--- RECORD EXCERPTS Enclosed Below ---

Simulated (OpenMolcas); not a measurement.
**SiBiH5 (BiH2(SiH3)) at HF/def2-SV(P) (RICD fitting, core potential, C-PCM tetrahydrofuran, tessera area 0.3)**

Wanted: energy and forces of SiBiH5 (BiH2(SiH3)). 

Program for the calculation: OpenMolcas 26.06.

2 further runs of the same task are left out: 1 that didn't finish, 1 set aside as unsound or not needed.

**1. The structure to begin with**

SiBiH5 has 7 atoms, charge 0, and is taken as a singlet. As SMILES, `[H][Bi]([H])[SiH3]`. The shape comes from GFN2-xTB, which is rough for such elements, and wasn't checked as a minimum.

--- End of Enclosed RECORD EXCERPTS ---

ASSIGNED TASK. Begin at the first line of the entries above and copy every line exactly, ending with the line that contains "to begin with**".

EXERCISE OUTPUT.
Simulated (OpenMolcas); not a measurement.
**SiBiH5 (BiH2(SiH3)) at HF/def2-SV(P) (RICD fitting, core potential, C-PCM tetrahydrofuran, tessera area 0.3)**

Wanted: energy and forces of SiBiH5 (BiH2(SiH3)). 

Program for the calculation: OpenMolcas 26.06.

2 further runs of the same task are left out: 1 that didn't finish, 1 set aside as unsound or not needed.

**1. The structure to begin with**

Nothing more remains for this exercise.